(Data for analysis)
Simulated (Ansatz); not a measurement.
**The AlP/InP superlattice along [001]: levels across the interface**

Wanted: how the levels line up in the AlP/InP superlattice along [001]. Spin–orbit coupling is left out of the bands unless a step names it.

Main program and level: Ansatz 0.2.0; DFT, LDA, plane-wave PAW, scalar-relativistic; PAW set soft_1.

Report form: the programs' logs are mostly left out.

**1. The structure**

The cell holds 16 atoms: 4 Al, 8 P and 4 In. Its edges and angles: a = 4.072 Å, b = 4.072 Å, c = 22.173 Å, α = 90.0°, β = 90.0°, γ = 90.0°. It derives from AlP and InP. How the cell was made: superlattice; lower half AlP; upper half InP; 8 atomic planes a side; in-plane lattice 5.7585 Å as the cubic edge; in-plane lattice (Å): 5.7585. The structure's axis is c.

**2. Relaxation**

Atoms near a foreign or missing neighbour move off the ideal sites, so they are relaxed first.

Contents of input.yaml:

(Work task)
Above are the records. Copy the lines beginning at the one that has "Main program and" and ending with the one that has "Atoms near a", unchanged.

(Your response)
Main program and level: Ansatz 0.2.0; DFT, LDA, plane-wave PAW, scalar-relativistic; PAW set soft_1.

Report form: the programs' logs are mostly left out.

**1. The structure**

The cell holds 16 atoms: 4 Al, 8 P and 4 In. Its edges and angles: a = 4.072 Å, b = 4.072 Å, c = 22.173 Å, α = 90.0°, β = 90.0°, γ = 90.0°. It derives from AlP and InP. How the cell was made: superlattice; lower half AlP; upper half InP; 8 atomic planes a side; in-plane lattice 5.7585 Å as the cubic edge; in-plane lattice (Å): 5.7585. The structure's axis is c.

**2. Relaxation**

Atoms near a foreign or missing neighbour move off the ideal sites, so they are relaxed first.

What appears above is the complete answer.